§ WORK TASK:
Return each record shown below exactly, with none omitted.

§ RECORDS PROVIDED:
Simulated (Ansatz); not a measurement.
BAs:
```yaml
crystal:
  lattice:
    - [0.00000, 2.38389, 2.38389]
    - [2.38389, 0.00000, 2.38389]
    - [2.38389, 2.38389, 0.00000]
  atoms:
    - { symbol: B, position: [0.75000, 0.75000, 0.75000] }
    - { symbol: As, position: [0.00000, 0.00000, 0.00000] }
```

§ EXPECTED ANSWER:
Simulated (Ansatz); not a measurement.
BAs:
```yaml
crystal:
  lattice:
    - [0.00000, 2.38389, 2.38389]
    - [2.38389, 0.00000, 2.38389]
    - [2.38389, 2.38389, 0.00000]
  atoms:
    - { symbol: B, position: [0.75000, 0.75000, 0.75000] }
    - { symbol: As, position: [0.00000, 0.00000, 0.00000] }
```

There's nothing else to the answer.